- [Record set]
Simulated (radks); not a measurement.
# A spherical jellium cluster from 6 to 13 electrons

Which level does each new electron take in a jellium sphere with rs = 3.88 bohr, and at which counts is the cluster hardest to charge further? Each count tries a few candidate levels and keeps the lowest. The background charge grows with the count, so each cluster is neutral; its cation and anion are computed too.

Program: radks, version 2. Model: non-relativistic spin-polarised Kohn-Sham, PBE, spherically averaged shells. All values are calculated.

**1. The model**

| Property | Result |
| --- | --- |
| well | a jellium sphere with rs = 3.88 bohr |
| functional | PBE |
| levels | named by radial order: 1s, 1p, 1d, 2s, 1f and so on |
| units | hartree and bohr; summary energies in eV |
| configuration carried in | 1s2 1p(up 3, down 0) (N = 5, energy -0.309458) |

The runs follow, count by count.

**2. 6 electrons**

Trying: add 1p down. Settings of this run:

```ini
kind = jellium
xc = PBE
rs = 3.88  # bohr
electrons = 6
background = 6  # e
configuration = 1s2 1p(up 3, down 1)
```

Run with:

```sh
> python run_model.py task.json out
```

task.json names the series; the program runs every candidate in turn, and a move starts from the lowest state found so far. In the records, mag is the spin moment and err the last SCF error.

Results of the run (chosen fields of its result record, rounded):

- [Work task] Output an exact copy of the listing.

- [Response area]
Simulated (radks); not a measurement.
# A spherical jellium cluster from 6 to 13 electrons

Which level does each new electron take in a jellium sphere with rs = 3.88 bohr, and at which counts is the cluster hardest to charge further? Each count tries a few candidate levels and keeps the lowest. The background charge grows with the count, so each cluster is neutral; its cation and anion are computed too.

Program: radks, version 2. Model: non-relativistic spin-polarised Kohn-Sham, PBE, spherically averaged shells. All values are calculated.

**1. The model**

| Property | Result |
| --- | --- |
| well | a jellium sphere with rs = 3.88 bohr |
| functional | PBE |
| levels | named by radial order: 1s, 1p, 1d, 2s, 1f and so on |
| units | hartree and bohr; summary energies in eV |
| configuration carried in | 1s2 1p(up 3, down 0) (N = 5, energy -0.309458) |

The runs follow, count by count.

**2. 6 electrons**

Trying: add 1p down. Settings of this run:

```ini
kind = jellium
xc = PBE
rs = 3.88  # bohr
electrons = 6
background = 6  # e
configuration = 1s2 1p(up 3, down 1)
```

Run with:

```sh
> python run_model.py task.json out
```

task.json names the series; the program runs every candidate in turn, and a move starts from the lowest state found so far. In the records, mag is the spin moment and err the last SCF error.

Results of the run (chosen fields of its result record, rounded):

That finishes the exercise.